### Action item:
Set down the whole listing verbatim.

### Information provided:
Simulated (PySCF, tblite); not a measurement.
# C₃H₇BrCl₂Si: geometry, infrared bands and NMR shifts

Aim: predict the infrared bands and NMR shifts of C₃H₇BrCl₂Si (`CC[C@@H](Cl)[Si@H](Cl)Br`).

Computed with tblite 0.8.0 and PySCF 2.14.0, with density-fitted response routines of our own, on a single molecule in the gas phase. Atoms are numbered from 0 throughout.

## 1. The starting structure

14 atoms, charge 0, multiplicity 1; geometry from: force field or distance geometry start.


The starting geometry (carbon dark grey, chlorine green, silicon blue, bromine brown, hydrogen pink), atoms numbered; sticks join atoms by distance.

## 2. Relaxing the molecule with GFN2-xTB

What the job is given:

### Answer area:
Simulated (PySCF, tblite); not a measurement.
# C₃H₇BrCl₂Si: geometry, infrared bands and NMR shifts

Aim: predict the infrared bands and NMR shifts of C₃H₇BrCl₂Si (`CC[C@@H](Cl)[Si@H](Cl)Br`).

Computed with tblite 0.8.0 and PySCF 2.14.0, with density-fitted response routines of our own, on a single molecule in the gas phase. Atoms are numbered from 0 throughout.

## 1. The starting structure

14 atoms, charge 0, multiplicity 1; geometry from: force field or distance geometry start.


The starting geometry (carbon dark grey, chlorine green, silicon blue, bromine brown, hydrogen pink), atoms numbered; sticks join atoms by distance.

## 2. Relaxing the molecule with GFN2-xTB

What the job is given:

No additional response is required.